——————————

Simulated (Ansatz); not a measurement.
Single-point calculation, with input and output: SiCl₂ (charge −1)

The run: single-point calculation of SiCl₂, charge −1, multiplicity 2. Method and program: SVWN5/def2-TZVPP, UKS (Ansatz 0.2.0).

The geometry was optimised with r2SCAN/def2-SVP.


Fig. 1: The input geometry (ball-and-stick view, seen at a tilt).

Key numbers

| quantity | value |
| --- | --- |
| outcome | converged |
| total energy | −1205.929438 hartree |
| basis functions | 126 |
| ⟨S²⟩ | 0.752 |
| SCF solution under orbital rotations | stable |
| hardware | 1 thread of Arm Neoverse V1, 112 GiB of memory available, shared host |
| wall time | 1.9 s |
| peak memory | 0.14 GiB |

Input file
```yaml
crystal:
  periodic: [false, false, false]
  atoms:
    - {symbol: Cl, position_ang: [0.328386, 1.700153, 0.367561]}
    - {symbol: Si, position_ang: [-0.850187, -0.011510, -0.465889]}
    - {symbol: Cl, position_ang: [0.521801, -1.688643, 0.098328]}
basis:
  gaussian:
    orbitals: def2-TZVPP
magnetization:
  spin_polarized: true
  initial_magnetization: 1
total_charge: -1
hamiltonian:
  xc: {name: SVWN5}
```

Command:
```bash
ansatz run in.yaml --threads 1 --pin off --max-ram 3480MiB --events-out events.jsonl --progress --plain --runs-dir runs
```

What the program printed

——————————

--- Work task ---
Extract the lines above, from the first one through the one containing "The run: single-point", and return only those, unchanged.

--- Task solution ---
Simulated (Ansatz); not a measurement.
Single-point calculation, with input and output: SiCl₂ (charge −1)

The run: single-point calculation of SiCl₂, charge −1, multiplicity 2. Method and program: SVWN5/def2-TZVPP, UKS (Ansatz 0.2.0).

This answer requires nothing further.